- [ACTION ITEM]
The lines needed are those from the start of the records through the line holding "Solution. 0.0 GPa.", each copied exactly.

- [MATERIAL PROVIDED]
+++++
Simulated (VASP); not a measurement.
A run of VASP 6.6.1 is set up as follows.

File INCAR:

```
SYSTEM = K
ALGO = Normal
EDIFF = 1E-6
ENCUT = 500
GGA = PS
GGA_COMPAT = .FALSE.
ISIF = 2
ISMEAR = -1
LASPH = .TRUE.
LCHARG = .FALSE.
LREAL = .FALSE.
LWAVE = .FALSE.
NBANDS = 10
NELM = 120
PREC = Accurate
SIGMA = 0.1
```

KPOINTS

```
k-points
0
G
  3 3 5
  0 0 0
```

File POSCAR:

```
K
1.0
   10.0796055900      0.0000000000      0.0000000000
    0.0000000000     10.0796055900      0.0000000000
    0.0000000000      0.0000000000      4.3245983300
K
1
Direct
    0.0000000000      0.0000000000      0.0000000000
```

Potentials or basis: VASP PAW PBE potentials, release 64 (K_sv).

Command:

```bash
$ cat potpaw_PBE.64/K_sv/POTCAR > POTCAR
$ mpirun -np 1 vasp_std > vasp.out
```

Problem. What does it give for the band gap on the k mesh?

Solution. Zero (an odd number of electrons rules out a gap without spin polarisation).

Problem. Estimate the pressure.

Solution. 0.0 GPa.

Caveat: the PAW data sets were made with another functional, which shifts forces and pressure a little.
+++++

- [RESULT]
Simulated (VASP); not a measurement.
A run of VASP 6.6.1 is set up as follows.

File INCAR:

```
SYSTEM = K
ALGO = Normal
EDIFF = 1E-6
ENCUT = 500
GGA = PS
GGA_COMPAT = .FALSE.
ISIF = 2
ISMEAR = -1
LASPH = .TRUE.
LCHARG = .FALSE.
LREAL = .FALSE.
LWAVE = .FALSE.
NBANDS = 10
NELM = 120
PREC = Accurate
SIGMA = 0.1
```

KPOINTS

```
k-points
0
G
  3 3 5
  0 0 0
```

File POSCAR:

```
K
1.0
   10.0796055900      0.0000000000      0.0000000000
    0.0000000000     10.0796055900      0.0000000000
    0.0000000000      0.0000000000      4.3245983300
K
1
Direct
    0.0000000000      0.0000000000      0.0000000000
```

Potentials or basis: VASP PAW PBE potentials, release 64 (K_sv).

Command:

```bash
$ cat potpaw_PBE.64/K_sv/POTCAR > POTCAR
$ mpirun -np 1 vasp_std > vasp.out
```

Problem. What does it give for the band gap on the k mesh?

Solution. Zero (an odd number of electrons rules out a gap without spin polarisation).

Problem. Estimate the pressure.

Solution. 0.0 GPa.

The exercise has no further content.